EXERCISE: Reproduce the following entries verbatim, each one complete.

SUPPLIED DATA:
........
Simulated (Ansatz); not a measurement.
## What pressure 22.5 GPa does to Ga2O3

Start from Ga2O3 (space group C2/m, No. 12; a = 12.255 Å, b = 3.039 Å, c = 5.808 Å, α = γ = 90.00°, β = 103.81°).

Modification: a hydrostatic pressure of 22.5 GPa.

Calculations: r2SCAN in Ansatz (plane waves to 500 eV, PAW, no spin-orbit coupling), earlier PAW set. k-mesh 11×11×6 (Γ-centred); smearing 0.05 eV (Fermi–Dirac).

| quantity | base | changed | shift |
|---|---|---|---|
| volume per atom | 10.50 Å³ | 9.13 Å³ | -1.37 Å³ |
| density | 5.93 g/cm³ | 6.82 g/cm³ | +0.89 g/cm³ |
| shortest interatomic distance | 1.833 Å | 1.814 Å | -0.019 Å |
........

WRITTEN SOLUTION:
Simulated (Ansatz); not a measurement.
## What pressure 22.5 GPa does to Ga2O3

Start from Ga2O3 (space group C2/m, No. 12; a = 12.255 Å, b = 3.039 Å, c = 5.808 Å, α = γ = 90.00°, β = 103.81°).

Modification: a hydrostatic pressure of 22.5 GPa.

Calculations: r2SCAN in Ansatz (plane waves to 500 eV, PAW, no spin-orbit coupling), earlier PAW set. k-mesh 11×11×6 (Γ-centred); smearing 0.05 eV (Fermi–Dirac).

| quantity | base | changed | shift |
|---|---|---|---|
| volume per atom | 10.50 Å³ | 9.13 Å³ | -1.37 Å³ |
| density | 5.93 g/cm³ | 6.82 g/cm³ | +0.89 g/cm³ |
| shortest interatomic distance | 1.833 Å | 1.814 Å | -0.019 Å |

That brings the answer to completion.